■ WORK ORDER:
What this exercise calls for is an exact copy of the data.

■ SUPPLIED ENTRIES:
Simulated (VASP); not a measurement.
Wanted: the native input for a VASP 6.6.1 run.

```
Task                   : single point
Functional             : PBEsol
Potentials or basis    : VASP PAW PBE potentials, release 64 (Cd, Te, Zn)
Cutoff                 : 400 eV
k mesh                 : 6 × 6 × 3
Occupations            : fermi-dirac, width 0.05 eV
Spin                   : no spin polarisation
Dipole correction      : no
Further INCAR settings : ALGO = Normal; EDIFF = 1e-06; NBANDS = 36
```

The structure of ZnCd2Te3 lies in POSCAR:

■ ANSWER AREA:
Simulated (VASP); not a measurement.
Wanted: the native input for a VASP 6.6.1 run.

```
Task                   : single point
Functional             : PBEsol
Potentials or basis    : VASP PAW PBE potentials, release 64 (Cd, Te, Zn)
Cutoff                 : 400 eV
k mesh                 : 6 × 6 × 3
Occupations            : fermi-dirac, width 0.05 eV
Spin                   : no spin polarisation
Dipole correction      : no
Further INCAR settings : ALGO = Normal; EDIFF = 1e-06; NBANDS = 36
```

The structure of ZnCd2Te3 lies in POSCAR:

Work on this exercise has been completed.